### DATA LISTING
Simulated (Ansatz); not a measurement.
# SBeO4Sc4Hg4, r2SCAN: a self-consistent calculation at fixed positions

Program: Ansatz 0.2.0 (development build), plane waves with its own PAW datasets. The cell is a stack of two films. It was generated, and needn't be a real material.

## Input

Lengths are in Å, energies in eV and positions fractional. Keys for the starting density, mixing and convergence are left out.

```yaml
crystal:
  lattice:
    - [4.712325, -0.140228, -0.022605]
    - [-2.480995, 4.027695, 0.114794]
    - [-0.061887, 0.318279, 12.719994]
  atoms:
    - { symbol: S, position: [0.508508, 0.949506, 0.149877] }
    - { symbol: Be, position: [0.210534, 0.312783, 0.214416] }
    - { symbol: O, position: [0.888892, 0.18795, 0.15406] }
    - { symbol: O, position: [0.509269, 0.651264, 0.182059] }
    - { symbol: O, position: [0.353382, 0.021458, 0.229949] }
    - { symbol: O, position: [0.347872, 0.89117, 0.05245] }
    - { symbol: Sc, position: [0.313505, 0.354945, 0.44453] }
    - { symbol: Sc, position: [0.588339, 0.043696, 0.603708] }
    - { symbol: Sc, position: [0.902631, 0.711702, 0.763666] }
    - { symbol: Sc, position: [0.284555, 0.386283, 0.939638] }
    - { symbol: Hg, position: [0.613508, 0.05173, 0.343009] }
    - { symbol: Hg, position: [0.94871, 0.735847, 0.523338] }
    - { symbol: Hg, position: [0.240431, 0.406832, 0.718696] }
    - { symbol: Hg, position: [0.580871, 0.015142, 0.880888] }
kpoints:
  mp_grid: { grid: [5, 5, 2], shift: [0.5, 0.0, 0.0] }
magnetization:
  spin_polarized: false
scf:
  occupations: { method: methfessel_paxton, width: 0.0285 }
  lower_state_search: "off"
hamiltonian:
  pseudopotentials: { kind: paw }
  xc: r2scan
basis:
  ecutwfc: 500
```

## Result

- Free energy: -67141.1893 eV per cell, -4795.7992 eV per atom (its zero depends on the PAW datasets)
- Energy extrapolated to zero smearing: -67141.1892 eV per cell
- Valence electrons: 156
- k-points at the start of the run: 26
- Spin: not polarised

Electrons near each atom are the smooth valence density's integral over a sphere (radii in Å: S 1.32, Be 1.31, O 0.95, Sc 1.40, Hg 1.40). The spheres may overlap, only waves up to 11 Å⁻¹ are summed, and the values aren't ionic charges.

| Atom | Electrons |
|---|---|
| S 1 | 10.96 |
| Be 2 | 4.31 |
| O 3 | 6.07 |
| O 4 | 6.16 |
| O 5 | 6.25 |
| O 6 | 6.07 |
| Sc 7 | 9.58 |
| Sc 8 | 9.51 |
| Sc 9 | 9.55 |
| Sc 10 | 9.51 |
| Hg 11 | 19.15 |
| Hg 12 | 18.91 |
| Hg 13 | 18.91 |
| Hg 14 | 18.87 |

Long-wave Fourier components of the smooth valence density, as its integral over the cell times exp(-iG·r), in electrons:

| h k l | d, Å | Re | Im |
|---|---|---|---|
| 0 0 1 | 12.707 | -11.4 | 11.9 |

### ASSIGNMENT
What you return should be the lines from the beginning of the records through the one that contains "O 4 | 6.16 |", repeated exactly and with no additions.

### WORKED SOLUTION
Simulated (Ansatz); not a measurement.
# SBeO4Sc4Hg4, r2SCAN: a self-consistent calculation at fixed positions

Program: Ansatz 0.2.0 (development build), plane waves with its own PAW datasets. The cell is a stack of two films. It was generated, and needn't be a real material.

## Input

Lengths are in Å, energies in eV and positions fractional. Keys for the starting density, mixing and convergence are left out.

```yaml
crystal:
  lattice:
    - [4.712325, -0.140228, -0.022605]
    - [-2.480995, 4.027695, 0.114794]
    - [-0.061887, 0.318279, 12.719994]
  atoms:
    - { symbol: S, position: [0.508508, 0.949506, 0.149877] }
    - { symbol: Be, position: [0.210534, 0.312783, 0.214416] }
    - { symbol: O, position: [0.888892, 0.18795, 0.15406] }
    - { symbol: O, position: [0.509269, 0.651264, 0.182059] }
    - { symbol: O, position: [0.353382, 0.021458, 0.229949] }
    - { symbol: O, position: [0.347872, 0.89117, 0.05245] }
    - { symbol: Sc, position: [0.313505, 0.354945, 0.44453] }
    - { symbol: Sc, position: [0.588339, 0.043696, 0.603708] }
    - { symbol: Sc, position: [0.902631, 0.711702, 0.763666] }
    - { symbol: Sc, position: [0.284555, 0.386283, 0.939638] }
    - { symbol: Hg, position: [0.613508, 0.05173, 0.343009] }
    - { symbol: Hg, position: [0.94871, 0.735847, 0.523338] }
    - { symbol: Hg, position: [0.240431, 0.406832, 0.718696] }
    - { symbol: Hg, position: [0.580871, 0.015142, 0.880888] }
kpoints:
  mp_grid: { grid: [5, 5, 2], shift: [0.5, 0.0, 0.0] }
magnetization:
  spin_polarized: false
scf:
  occupations: { method: methfessel_paxton, width: 0.0285 }
  lower_state_search: "off"
hamiltonian:
  pseudopotentials: { kind: paw }
  xc: r2scan
basis:
  ecutwfc: 500
```

## Result

- Free energy: -67141.1893 eV per cell, -4795.7992 eV per atom (its zero depends on the PAW datasets)
- Energy extrapolated to zero smearing: -67141.1892 eV per cell
- Valence electrons: 156
- k-points at the start of the run: 26
- Spin: not polarised

Electrons near each atom are the smooth valence density's integral over a sphere (radii in Å: S 1.32, Be 1.31, O 0.95, Sc 1.40, Hg 1.40). The spheres may overlap, only waves up to 11 Å⁻¹ are summed, and the values aren't ionic charges.

| Atom | Electrons |
|---|---|
| S 1 | 10.96 |
| Be 2 | 4.31 |
| O 3 | 6.07 |
| O 4 | 6.16 |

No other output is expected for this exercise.